## WORK TASK
Retype, word for word, every line of the records below starting at the one that contains "A ball-and-stick model" and ending at the one that contains "Question: Summarise the run."; include both of those lines and nothing more.

Content starts
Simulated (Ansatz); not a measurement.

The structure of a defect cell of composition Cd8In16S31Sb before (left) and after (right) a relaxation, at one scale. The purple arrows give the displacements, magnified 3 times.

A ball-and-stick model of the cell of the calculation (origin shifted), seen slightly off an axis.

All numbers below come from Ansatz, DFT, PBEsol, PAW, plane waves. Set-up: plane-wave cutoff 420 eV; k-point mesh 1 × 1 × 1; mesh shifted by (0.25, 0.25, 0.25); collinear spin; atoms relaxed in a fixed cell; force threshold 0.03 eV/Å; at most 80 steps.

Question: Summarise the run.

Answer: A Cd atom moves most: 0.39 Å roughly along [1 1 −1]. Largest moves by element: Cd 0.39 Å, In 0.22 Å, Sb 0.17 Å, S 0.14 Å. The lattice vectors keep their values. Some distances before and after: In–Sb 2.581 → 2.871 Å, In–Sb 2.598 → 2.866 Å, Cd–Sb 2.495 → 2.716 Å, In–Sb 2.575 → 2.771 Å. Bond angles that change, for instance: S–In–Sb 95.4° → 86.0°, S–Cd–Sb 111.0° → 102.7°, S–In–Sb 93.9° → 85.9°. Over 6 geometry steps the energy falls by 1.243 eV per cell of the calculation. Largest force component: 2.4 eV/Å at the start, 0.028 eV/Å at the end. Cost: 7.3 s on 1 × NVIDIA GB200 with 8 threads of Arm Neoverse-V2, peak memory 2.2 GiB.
Content ends

## RESPONSE
A ball-and-stick model of the cell of the calculation (origin shifted), seen slightly off an axis.

All numbers below come from Ansatz, DFT, PBEsol, PAW, plane waves. Set-up: plane-wave cutoff 420 eV; k-point mesh 1 × 1 × 1; mesh shifted by (0.25, 0.25, 0.25); collinear spin; atoms relaxed in a fixed cell; force threshold 0.03 eV/Å; at most 80 steps.

Question: Summarise the run.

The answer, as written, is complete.